▸ **Work instruction**
Return only the lines of the listing below that run from the line with "does it keep?" through the line with "-0.3 (×2) μB.", both ends included, exactly as written.

▸ **Supplied data**
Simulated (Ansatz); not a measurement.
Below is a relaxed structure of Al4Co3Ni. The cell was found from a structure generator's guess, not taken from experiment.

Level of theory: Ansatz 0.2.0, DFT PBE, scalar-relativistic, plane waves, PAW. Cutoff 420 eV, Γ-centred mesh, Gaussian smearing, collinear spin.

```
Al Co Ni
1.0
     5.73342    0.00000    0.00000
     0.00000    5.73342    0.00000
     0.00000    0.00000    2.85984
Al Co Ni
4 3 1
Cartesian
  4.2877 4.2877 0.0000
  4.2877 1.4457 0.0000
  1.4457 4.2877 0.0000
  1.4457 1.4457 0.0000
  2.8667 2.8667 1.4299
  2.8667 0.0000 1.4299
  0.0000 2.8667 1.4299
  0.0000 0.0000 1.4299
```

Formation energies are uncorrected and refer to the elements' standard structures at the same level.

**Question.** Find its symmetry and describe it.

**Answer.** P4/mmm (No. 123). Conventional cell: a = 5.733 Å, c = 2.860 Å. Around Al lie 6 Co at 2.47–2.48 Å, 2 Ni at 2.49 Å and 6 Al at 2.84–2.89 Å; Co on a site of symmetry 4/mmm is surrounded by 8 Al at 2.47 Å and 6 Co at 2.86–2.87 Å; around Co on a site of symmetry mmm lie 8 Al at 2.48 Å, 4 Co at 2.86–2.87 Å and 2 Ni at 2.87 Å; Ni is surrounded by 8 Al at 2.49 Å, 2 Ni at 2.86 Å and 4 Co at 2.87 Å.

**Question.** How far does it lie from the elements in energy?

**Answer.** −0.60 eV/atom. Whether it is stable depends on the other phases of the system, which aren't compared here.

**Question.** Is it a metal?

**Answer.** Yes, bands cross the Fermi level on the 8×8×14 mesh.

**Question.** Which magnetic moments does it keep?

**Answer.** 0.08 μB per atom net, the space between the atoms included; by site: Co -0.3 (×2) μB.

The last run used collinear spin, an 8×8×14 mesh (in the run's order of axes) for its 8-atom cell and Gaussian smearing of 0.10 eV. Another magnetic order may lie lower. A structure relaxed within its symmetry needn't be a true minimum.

▸ **Answer section**
**Question.** Which magnetic moments does it keep?

**Answer.** 0.08 μB per atom net, the space between the atoms included; by site: Co -0.3 (×2) μB.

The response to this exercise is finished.